**Work order**
Type out the entries again, matching each one exactly.

**Supplied information**
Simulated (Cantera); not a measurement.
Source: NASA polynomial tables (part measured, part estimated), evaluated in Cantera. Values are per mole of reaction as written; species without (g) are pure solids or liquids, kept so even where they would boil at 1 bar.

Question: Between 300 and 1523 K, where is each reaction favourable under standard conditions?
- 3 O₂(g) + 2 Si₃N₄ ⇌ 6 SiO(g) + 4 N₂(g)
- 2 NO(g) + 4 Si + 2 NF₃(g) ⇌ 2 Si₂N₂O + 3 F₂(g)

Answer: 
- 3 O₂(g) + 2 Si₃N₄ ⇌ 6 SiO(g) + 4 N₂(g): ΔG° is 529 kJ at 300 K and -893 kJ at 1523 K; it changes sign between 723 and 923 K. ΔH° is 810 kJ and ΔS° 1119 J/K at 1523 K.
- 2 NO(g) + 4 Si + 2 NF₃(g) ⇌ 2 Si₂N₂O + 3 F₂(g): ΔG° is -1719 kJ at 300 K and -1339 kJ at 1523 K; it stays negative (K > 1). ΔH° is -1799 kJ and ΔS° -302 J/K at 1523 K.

**Task solution**
Simulated (Cantera); not a measurement.
Source: NASA polynomial tables (part measured, part estimated), evaluated in Cantera. Values are per mole of reaction as written; species without (g) are pure solids or liquids, kept so even where they would boil at 1 bar.

Question: Between 300 and 1523 K, where is each reaction favourable under standard conditions?
- 3 O₂(g) + 2 Si₃N₄ ⇌ 6 SiO(g) + 4 N₂(g)
- 2 NO(g) + 4 Si + 2 NF₃(g) ⇌ 2 Si₂N₂O + 3 F₂(g)

Answer: 
- 3 O₂(g) + 2 Si₃N₄ ⇌ 6 SiO(g) + 4 N₂(g): ΔG° is 529 kJ at 300 K and -893 kJ at 1523 K; it changes sign between 723 and 923 K. ΔH° is 810 kJ and ΔS° 1119 J/K at 1523 K.
- 2 NO(g) + 4 Si + 2 NF₃(g) ⇌ 2 Si₂N₂O + 3 F₂(g): ΔG° is -1719 kJ at 300 K and -1339 kJ at 1523 K; it stays negative (K > 1). ΔH° is -1799 kJ and ΔS° -302 J/K at 1523 K.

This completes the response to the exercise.